★ ★ ★ ★ ★

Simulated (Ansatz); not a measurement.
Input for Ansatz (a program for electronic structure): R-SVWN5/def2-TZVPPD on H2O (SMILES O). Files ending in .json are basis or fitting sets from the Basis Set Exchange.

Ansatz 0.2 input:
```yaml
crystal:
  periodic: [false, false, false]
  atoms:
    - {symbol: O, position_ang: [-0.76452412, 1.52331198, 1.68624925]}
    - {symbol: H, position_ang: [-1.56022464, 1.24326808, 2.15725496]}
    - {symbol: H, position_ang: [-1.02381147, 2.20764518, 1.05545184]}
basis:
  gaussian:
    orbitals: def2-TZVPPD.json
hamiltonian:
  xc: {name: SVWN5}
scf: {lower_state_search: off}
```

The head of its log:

★ ★ ★ ★ ★

What's needed is every line of the listing, transcribed word for word.

◆ Exercise output
Simulated (Ansatz); not a measurement.
Input for Ansatz (a program for electronic structure): R-SVWN5/def2-TZVPPD on H2O (SMILES O). Files ending in .json are basis or fitting sets from the Basis Set Exchange.

Ansatz 0.2 input:
```yaml
crystal:
  periodic: [false, false, false]
  atoms:
    - {symbol: O, position_ang: [-0.76452412, 1.52331198, 1.68624925]}
    - {symbol: H, position_ang: [-1.56022464, 1.24326808, 2.15725496]}
    - {symbol: H, position_ang: [-1.02381147, 2.20764518, 1.05545184]}
basis:
  gaussian:
    orbitals: def2-TZVPPD.json
hamiltonian:
  xc: {name: SVWN5}
scf: {lower_state_search: off}
```

The head of its log:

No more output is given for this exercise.